**Task item**:
Retype word for word the lines of the data below, from the first to the one bearing "Cell and atoms are relaxed at each pressure.", with that one included.

**Supplied records**:
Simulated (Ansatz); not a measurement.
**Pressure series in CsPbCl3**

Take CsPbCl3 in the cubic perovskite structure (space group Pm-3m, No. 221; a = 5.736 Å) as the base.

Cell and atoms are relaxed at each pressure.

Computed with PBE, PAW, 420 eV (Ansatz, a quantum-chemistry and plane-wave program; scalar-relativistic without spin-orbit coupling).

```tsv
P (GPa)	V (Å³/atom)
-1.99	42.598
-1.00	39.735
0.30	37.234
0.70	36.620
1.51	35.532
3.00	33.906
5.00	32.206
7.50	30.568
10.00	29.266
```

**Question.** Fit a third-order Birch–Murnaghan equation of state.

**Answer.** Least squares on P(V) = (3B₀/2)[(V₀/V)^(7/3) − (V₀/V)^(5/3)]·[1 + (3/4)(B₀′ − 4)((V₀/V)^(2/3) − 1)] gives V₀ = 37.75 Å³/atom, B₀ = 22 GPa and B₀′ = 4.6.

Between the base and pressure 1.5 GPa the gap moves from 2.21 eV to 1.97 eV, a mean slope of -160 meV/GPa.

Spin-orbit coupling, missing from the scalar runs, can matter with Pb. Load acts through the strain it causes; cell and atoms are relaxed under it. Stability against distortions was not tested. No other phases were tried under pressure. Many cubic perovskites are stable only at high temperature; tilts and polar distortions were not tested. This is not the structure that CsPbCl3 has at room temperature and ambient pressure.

**Expected answer**:
Simulated (Ansatz); not a measurement.
**Pressure series in CsPbCl3**

Take CsPbCl3 in the cubic perovskite structure (space group Pm-3m, No. 221; a = 5.736 Å) as the base.

Cell and atoms are relaxed at each pressure.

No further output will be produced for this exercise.